-- Extracted records --
________________________
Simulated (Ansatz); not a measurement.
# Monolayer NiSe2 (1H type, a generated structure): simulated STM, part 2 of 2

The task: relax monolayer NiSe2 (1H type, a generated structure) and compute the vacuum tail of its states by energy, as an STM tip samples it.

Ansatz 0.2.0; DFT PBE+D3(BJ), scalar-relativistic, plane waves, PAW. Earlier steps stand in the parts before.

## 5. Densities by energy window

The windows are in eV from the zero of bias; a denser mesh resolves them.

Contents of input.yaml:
________________________

-- Assignment --
Above are the entries. Copy exactly the part that opens with the line containing "Ansatz 0.2.0; DFT" and closes with the line containing "The windows are", and no more.

-- Answer space --
Ansatz 0.2.0; DFT PBE+D3(BJ), scalar-relativistic, plane waves, PAW. Earlier steps stand in the parts before.

## 5. Densities by energy window

The windows are in eV from the zero of bias; a denser mesh resolves them.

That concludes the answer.